→ **WORK INSTRUCTION**
Print the listing once more, exactly as it stands.

→ **DATA FOR ANALYSIS**
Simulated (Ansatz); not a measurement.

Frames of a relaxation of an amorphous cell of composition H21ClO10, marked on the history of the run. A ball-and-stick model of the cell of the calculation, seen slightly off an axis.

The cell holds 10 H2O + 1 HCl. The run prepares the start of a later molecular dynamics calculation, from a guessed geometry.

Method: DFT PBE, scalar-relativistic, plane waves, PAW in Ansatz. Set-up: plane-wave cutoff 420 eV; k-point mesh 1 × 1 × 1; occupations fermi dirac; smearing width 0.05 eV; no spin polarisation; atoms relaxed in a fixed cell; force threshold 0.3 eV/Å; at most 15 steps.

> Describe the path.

→ **WRITTEN SOLUTION**
Simulated (Ansatz); not a measurement.

Frames of a relaxation of an amorphous cell of composition H21ClO10, marked on the history of the run. A ball-and-stick model of the cell of the calculation, seen slightly off an axis.

The cell holds 10 H2O + 1 HCl. The run prepares the start of a later molecular dynamics calculation, from a guessed geometry.

Method: DFT PBE, scalar-relativistic, plane waves, PAW in Ansatz. Set-up: plane-wave cutoff 420 eV; k-point mesh 1 × 1 × 1; occupations fermi dirac; smearing width 0.05 eV; no spin polarisation; atoms relaxed in a fixed cell; force threshold 0.3 eV/Å; at most 15 steps.

> Describe the path.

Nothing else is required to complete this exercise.